## [Assigned task]
Each line from the beginning of the data below through the line containing "Atoms are counted" should be repeated exactly, please.

BEGIN

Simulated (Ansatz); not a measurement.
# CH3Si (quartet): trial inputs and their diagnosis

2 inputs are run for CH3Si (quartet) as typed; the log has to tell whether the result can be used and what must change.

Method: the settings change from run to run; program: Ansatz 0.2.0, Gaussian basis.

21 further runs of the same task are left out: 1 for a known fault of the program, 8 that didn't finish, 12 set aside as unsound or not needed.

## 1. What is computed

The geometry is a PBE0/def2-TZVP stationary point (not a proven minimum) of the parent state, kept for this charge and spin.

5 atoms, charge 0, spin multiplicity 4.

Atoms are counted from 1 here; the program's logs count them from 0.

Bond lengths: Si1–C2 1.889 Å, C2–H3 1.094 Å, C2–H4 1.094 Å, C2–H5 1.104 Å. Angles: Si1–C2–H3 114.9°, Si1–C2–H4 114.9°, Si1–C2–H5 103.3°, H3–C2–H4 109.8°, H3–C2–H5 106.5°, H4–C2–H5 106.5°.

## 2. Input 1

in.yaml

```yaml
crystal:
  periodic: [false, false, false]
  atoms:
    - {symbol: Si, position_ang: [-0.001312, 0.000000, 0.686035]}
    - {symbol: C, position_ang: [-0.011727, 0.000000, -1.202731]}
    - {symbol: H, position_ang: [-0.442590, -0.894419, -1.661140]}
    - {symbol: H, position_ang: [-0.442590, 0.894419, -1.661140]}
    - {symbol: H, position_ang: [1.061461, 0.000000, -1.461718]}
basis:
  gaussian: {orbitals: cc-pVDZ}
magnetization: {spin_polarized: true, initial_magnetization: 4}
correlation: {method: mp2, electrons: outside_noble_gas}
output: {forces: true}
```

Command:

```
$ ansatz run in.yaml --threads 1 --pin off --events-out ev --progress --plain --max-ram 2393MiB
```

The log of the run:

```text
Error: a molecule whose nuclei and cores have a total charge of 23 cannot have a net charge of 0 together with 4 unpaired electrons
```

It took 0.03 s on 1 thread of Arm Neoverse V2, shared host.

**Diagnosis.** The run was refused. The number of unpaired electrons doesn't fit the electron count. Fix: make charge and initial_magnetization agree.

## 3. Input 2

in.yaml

END

## [Worked solution]
Simulated (Ansatz); not a measurement.
# CH3Si (quartet): trial inputs and their diagnosis

2 inputs are run for CH3Si (quartet) as typed; the log has to tell whether the result can be used and what must change.

Method: the settings change from run to run; program: Ansatz 0.2.0, Gaussian basis.

21 further runs of the same task are left out: 1 for a known fault of the program, 8 that didn't finish, 12 set aside as unsound or not needed.

## 1. What is computed

The geometry is a PBE0/def2-TZVP stationary point (not a proven minimum) of the parent state, kept for this charge and spin.

5 atoms, charge 0, spin multiplicity 4.

Atoms are counted from 1 here; the program's logs count them from 0.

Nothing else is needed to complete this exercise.